> Assignment: Transcribe the listing word for word. Begin at its first line and end with the line containing "Most raw output is cut from this account.".

> Extracted data:
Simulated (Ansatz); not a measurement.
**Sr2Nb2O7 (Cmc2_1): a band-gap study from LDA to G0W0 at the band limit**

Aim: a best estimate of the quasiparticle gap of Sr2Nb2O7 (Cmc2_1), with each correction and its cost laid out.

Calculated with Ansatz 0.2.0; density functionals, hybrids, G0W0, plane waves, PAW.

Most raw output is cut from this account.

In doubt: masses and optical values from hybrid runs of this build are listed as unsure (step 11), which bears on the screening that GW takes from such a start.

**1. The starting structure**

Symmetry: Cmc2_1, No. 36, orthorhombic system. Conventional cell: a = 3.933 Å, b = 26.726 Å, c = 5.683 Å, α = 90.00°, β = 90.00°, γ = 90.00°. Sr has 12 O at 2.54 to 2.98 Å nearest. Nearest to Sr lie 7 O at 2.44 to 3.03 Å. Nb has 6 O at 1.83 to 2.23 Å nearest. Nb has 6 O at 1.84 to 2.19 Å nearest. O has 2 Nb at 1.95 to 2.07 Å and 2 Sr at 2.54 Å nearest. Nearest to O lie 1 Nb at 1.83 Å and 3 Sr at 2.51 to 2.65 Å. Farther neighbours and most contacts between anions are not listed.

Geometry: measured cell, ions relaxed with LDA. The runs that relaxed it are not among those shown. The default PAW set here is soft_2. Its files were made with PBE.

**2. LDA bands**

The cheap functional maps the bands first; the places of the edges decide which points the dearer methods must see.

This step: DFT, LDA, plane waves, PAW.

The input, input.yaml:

> Response area:
Simulated (Ansatz); not a measurement.
**Sr2Nb2O7 (Cmc2_1): a band-gap study from LDA to G0W0 at the band limit**

Aim: a best estimate of the quasiparticle gap of Sr2Nb2O7 (Cmc2_1), with each correction and its cost laid out.

Calculated with Ansatz 0.2.0; density functionals, hybrids, G0W0, plane waves, PAW.

Most raw output is cut from this account.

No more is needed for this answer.